* EXERCISE: Every record must be output verbatim in the reply.

* RECORDED INFORMATION:
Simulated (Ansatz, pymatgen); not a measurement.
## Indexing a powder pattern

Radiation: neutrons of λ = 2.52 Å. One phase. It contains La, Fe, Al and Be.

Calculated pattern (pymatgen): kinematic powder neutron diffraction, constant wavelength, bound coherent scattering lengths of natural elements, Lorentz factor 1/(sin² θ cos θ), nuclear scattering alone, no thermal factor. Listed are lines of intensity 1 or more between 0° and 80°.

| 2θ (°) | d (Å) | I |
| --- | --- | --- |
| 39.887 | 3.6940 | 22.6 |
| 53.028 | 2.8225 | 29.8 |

* WORKED SOLUTION:
Simulated (Ansatz, pymatgen); not a measurement.
## Indexing a powder pattern

Radiation: neutrons of λ = 2.52 Å. One phase. It contains La, Fe, Al and Be.

Calculated pattern (pymatgen): kinematic powder neutron diffraction, constant wavelength, bound coherent scattering lengths of natural elements, Lorentz factor 1/(sin² θ cos θ), nuclear scattering alone, no thermal factor. Listed are lines of intensity 1 or more between 0° and 80°.

| 2θ (°) | d (Å) | I |
| --- | --- | --- |
| 39.887 | 3.6940 | 22.6 |
| 53.028 | 2.8225 | 29.8 |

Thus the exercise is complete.